### ACTION ITEM
Please set down every entry from the listing below, word for word.

ENTRIES SUPPLIED Start Marker
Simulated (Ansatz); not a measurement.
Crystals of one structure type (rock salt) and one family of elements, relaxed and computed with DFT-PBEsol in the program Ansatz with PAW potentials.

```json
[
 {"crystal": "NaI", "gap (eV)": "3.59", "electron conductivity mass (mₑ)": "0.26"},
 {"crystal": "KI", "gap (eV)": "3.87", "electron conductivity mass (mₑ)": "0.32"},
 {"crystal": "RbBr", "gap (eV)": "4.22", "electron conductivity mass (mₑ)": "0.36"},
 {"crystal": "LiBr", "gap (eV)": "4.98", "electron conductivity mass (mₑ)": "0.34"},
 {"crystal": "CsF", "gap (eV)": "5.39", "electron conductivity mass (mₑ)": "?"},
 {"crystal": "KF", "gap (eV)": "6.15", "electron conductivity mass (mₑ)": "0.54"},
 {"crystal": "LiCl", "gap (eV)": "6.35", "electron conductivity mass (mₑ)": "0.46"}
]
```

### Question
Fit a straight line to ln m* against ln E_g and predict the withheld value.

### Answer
ENTRIES SUPPLIED End Marker

### ANSWER AREA
Simulated (Ansatz); not a measurement.
Crystals of one structure type (rock salt) and one family of elements, relaxed and computed with DFT-PBEsol in the program Ansatz with PAW potentials.

```json
[
 {"crystal": "NaI", "gap (eV)": "3.59", "electron conductivity mass (mₑ)": "0.26"},
 {"crystal": "KI", "gap (eV)": "3.87", "electron conductivity mass (mₑ)": "0.32"},
 {"crystal": "RbBr", "gap (eV)": "4.22", "electron conductivity mass (mₑ)": "0.36"},
 {"crystal": "LiBr", "gap (eV)": "4.98", "electron conductivity mass (mₑ)": "0.34"},
 {"crystal": "CsF", "gap (eV)": "5.39", "electron conductivity mass (mₑ)": "?"},
 {"crystal": "KF", "gap (eV)": "6.15", "electron conductivity mass (mₑ)": "0.54"},
 {"crystal": "LiCl", "gap (eV)": "6.35", "electron conductivity mass (mₑ)": "0.46"}
]
```

### Question
Fit a straight line to ln m* against ln E_g and predict the withheld value.

### Answer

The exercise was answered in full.